ENTRIES PROVIDED:
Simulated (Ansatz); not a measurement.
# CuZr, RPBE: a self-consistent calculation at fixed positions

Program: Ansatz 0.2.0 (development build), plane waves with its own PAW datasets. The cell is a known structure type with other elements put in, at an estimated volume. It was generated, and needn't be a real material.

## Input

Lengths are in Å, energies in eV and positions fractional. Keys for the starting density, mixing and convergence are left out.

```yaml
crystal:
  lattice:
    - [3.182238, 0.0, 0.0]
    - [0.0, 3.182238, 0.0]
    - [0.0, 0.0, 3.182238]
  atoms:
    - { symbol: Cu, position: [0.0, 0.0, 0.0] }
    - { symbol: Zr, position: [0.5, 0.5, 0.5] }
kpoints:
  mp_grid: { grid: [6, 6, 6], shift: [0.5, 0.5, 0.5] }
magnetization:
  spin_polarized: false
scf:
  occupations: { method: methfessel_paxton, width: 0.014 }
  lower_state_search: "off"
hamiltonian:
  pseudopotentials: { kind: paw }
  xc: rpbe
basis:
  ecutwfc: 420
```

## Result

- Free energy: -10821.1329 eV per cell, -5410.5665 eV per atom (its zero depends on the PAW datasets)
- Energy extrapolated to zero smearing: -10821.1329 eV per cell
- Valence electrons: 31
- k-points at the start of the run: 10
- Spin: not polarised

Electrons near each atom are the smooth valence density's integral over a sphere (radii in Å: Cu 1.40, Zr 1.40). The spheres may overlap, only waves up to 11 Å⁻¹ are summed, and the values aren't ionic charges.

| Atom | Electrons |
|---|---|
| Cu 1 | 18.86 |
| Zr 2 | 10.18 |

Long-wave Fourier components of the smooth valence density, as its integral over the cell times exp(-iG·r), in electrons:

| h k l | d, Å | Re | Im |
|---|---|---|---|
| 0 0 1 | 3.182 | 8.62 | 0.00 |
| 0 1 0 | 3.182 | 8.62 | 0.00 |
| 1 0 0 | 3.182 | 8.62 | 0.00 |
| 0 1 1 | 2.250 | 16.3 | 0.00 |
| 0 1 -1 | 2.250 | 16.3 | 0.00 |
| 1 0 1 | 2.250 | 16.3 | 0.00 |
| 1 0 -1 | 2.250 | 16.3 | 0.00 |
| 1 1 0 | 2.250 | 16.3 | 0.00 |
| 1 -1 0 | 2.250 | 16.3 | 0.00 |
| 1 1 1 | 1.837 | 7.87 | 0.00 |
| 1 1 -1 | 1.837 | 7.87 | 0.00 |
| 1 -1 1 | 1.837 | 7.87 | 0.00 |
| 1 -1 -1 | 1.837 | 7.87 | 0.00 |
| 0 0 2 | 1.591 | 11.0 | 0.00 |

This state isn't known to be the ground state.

ACTION ITEM:
Reprint exactly the lines above that start at the one with "1 | 3.182 | 8.62 | 0.00 |" and end at the one with "11.0 | 0.00 |", keeping both and adding none.

RESPONSE AREA:
| 0 0 1 | 3.182 | 8.62 | 0.00 |
| 0 1 0 | 3.182 | 8.62 | 0.00 |
| 1 0 0 | 3.182 | 8.62 | 0.00 |
| 0 1 1 | 2.250 | 16.3 | 0.00 |
| 0 1 -1 | 2.250 | 16.3 | 0.00 |
| 1 0 1 | 2.250 | 16.3 | 0.00 |
| 1 0 -1 | 2.250 | 16.3 | 0.00 |
| 1 1 0 | 2.250 | 16.3 | 0.00 |
| 1 -1 0 | 2.250 | 16.3 | 0.00 |
| 1 1 1 | 1.837 | 7.87 | 0.00 |
| 1 1 -1 | 1.837 | 7.87 | 0.00 |
| 1 -1 1 | 1.837 | 7.87 | 0.00 |
| 1 -1 -1 | 1.837 | 7.87 | 0.00 |
| 0 0 2 | 1.591 | 11.0 | 0.00 |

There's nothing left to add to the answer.